#### WORK TASK
Repeat exactly the lines from the start of the material below up to and including the "So far, work" line.

#### RECORDS PROVIDED
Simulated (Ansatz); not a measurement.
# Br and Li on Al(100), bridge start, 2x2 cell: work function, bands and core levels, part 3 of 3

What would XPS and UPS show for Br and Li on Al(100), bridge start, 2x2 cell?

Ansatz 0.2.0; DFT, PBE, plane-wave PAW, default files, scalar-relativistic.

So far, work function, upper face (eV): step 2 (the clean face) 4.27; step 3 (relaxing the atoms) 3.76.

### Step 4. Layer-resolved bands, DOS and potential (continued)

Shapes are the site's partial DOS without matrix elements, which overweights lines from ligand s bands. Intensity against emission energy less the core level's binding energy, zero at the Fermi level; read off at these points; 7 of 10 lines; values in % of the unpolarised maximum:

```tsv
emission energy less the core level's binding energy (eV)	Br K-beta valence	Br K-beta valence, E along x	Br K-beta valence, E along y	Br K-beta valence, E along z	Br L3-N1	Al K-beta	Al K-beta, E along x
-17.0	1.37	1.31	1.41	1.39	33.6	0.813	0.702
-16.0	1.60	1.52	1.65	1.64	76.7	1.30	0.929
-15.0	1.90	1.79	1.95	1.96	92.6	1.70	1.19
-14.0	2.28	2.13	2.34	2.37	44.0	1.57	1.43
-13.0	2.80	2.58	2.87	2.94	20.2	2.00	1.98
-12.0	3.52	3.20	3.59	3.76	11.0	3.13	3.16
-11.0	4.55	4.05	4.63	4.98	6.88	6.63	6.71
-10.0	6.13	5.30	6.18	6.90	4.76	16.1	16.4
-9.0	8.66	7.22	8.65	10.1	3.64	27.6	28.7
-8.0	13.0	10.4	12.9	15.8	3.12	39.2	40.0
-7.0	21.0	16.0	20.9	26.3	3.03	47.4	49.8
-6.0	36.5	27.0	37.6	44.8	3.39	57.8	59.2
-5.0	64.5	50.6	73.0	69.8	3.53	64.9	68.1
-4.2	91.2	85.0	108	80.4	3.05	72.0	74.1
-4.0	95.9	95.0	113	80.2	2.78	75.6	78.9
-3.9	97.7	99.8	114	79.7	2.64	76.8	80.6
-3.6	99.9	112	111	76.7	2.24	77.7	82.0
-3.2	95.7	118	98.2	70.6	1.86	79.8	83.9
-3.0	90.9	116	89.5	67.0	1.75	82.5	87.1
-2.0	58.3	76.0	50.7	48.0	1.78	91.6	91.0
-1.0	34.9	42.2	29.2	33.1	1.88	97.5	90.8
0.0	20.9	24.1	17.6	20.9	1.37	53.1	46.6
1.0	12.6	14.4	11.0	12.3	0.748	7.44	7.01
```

#### EXERCISE ANSWER
Simulated (Ansatz); not a measurement.
# Br and Li on Al(100), bridge start, 2x2 cell: work function, bands and core levels, part 3 of 3

What would XPS and UPS show for Br and Li on Al(100), bridge start, 2x2 cell?

Ansatz 0.2.0; DFT, PBE, plane-wave PAW, default files, scalar-relativistic.

So far, work function, upper face (eV): step 2 (the clean face) 4.27; step 3 (relaxing the atoms) 3.76.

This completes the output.